Source data:
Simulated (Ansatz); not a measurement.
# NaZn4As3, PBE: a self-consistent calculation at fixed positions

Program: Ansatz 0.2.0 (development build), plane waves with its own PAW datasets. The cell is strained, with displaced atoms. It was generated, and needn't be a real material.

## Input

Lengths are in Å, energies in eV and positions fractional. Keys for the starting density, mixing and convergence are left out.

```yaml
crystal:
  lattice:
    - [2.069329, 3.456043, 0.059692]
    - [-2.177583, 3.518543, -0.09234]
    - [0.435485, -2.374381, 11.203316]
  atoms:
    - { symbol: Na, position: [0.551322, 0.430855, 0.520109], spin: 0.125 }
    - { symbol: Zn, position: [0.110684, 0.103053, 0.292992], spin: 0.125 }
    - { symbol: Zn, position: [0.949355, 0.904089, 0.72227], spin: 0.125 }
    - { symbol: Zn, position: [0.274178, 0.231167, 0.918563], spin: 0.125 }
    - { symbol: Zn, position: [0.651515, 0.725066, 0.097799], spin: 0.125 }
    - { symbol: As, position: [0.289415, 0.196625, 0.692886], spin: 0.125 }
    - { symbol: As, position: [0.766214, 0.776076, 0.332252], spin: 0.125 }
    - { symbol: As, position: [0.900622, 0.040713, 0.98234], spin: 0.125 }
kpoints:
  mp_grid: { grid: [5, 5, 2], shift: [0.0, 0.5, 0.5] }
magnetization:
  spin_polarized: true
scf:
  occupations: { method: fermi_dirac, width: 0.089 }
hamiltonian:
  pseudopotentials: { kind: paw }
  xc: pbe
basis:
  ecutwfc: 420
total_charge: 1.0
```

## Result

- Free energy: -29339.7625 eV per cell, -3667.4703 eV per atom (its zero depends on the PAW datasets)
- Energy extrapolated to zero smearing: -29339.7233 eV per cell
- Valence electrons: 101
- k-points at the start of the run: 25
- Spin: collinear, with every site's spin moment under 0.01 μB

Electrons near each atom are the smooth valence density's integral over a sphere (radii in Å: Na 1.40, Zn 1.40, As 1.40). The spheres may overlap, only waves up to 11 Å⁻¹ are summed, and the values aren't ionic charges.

Work task: All lines from the start of the entries through the line where "Lengths are in" sits should be duplicated exactly, with nothing else in the output.

Your response:
Simulated (Ansatz); not a measurement.
# NaZn4As3, PBE: a self-consistent calculation at fixed positions

Program: Ansatz 0.2.0 (development build), plane waves with its own PAW datasets. The cell is strained, with displaced atoms. It was generated, and needn't be a real material.

## Input

Lengths are in Å, energies in eV and positions fractional. Keys for the starting density, mixing and convergence are left out.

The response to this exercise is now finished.